Dataset records
—————

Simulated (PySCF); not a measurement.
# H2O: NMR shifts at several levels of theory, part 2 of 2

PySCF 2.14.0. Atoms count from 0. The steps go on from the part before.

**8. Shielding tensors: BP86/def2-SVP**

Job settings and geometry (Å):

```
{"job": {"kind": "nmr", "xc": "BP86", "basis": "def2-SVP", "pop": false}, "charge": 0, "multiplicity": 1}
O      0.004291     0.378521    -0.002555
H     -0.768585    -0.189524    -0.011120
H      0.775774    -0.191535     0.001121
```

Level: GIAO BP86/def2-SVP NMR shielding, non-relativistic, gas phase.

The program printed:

—————

Work instruction
What is needed here is an exact copy of every record.

Exercise solution
Simulated (PySCF); not a measurement.
# H2O: NMR shifts at several levels of theory, part 2 of 2

PySCF 2.14.0. Atoms count from 0. The steps go on from the part before.

**8. Shielding tensors: BP86/def2-SVP**

Job settings and geometry (Å):

```
{"job": {"kind": "nmr", "xc": "BP86", "basis": "def2-SVP", "pop": false}, "charge": 0, "multiplicity": 1}
O      0.004291     0.378521    -0.002555
H     -0.768585    -0.189524    -0.011120
H      0.775774    -0.191535     0.001121
```

Level: GIAO BP86/def2-SVP NMR shielding, non-relativistic, gas phase.

The program printed:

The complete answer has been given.